Provided material:
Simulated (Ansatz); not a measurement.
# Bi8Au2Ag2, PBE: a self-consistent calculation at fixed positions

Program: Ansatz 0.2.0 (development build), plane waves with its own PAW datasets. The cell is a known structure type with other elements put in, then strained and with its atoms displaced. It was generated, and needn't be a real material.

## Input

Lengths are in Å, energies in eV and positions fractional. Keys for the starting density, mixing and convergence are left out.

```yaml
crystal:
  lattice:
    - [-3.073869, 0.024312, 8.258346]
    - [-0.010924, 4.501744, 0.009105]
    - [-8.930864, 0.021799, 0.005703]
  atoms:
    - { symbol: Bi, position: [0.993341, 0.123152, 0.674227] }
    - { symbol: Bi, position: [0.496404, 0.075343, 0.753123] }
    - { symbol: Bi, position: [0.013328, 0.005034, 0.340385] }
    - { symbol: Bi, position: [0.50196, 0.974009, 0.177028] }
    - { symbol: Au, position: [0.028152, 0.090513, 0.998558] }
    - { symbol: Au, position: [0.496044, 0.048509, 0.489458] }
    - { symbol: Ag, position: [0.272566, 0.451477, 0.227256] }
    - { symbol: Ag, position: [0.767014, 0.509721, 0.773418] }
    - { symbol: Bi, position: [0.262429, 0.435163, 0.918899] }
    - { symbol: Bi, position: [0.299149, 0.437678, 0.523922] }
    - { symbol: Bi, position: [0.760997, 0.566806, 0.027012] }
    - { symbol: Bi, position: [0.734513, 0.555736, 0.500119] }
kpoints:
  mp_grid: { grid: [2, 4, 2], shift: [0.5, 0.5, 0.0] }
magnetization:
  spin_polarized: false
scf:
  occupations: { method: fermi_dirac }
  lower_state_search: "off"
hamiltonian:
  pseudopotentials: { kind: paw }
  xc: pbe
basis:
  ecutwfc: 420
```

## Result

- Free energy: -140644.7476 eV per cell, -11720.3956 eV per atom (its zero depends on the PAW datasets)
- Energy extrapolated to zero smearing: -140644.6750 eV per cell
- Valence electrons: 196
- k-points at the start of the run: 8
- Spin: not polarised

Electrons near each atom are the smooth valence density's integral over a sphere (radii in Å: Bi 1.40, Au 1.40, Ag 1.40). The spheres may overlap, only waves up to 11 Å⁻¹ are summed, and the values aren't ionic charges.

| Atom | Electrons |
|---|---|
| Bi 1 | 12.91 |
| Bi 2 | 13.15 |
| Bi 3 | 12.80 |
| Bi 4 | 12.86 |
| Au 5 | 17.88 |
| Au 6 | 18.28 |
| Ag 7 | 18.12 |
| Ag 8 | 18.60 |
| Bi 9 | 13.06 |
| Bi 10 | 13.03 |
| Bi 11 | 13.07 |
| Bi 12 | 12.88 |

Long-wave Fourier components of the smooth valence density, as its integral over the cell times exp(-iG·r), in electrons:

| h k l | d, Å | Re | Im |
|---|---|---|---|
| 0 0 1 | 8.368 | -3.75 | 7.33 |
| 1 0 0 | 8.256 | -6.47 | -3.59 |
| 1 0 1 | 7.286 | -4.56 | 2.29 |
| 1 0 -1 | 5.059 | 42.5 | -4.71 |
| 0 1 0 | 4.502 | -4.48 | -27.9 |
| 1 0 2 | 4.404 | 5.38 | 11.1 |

Task item: Reproduce the entries exactly, starting at their first line and stopping after the line with "# Bi8Au2Ag2, PBE: a".

Answer section:
Simulated (Ansatz); not a measurement.
# Bi8Au2Ag2, PBE: a self-consistent calculation at fixed positions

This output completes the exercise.